* Action item *
Return the data below exactly, stopping after the line with "Method: DFT LDA, scalar-relativistic, plane".

* Data excerpts *
_____
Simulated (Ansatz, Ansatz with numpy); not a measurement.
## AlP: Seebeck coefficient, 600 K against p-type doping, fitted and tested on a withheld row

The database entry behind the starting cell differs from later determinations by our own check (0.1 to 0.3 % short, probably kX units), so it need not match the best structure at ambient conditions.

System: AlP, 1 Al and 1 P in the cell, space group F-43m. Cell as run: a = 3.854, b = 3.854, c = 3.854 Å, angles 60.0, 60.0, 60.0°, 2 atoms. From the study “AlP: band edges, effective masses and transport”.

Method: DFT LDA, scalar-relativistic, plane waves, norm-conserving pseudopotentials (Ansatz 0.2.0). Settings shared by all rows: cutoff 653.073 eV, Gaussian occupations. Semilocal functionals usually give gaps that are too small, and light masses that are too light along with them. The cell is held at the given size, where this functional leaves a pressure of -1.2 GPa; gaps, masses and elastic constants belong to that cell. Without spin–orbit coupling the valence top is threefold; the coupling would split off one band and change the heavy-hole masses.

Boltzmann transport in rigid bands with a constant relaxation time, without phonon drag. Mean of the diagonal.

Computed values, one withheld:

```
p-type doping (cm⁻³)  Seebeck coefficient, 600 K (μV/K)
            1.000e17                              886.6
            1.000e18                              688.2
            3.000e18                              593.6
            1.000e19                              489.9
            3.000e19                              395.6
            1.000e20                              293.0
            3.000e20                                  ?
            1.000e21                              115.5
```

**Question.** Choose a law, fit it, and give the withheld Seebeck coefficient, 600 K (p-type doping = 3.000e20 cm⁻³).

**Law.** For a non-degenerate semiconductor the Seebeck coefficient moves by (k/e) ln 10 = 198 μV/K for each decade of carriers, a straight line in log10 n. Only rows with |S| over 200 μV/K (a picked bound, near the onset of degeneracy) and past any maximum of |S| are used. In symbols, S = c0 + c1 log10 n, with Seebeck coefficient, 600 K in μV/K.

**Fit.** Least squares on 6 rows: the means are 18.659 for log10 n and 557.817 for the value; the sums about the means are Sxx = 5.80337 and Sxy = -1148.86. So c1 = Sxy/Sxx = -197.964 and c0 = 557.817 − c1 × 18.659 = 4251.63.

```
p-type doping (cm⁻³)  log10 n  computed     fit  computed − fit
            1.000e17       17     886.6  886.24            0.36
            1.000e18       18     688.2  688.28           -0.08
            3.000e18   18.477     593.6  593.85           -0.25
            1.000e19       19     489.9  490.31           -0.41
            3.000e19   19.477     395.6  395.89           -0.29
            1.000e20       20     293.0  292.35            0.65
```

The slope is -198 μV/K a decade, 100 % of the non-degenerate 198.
_____

* Response box *
Simulated (Ansatz, Ansatz with numpy); not a measurement.
## AlP: Seebeck coefficient, 600 K against p-type doping, fitted and tested on a withheld row

The database entry behind the starting cell differs from later determinations by our own check (0.1 to 0.3 % short, probably kX units), so it need not match the best structure at ambient conditions.

System: AlP, 1 Al and 1 P in the cell, space group F-43m. Cell as run: a = 3.854, b = 3.854, c = 3.854 Å, angles 60.0, 60.0, 60.0°, 2 atoms. From the study “AlP: band edges, effective masses and transport”.

Method: DFT LDA, scalar-relativistic, plane waves, norm-conserving pseudopotentials (Ansatz 0.2.0). Settings shared by all rows: cutoff 653.073 eV, Gaussian occupations. Semilocal functionals usually give gaps that are too small, and light masses that are too light along with them. The cell is held at the given size, where this functional leaves a pressure of -1.2 GPa; gaps, masses and elastic constants belong to that cell. Without spin–orbit coupling the valence top is threefold; the coupling would split off one band and change the heavy-hole masses.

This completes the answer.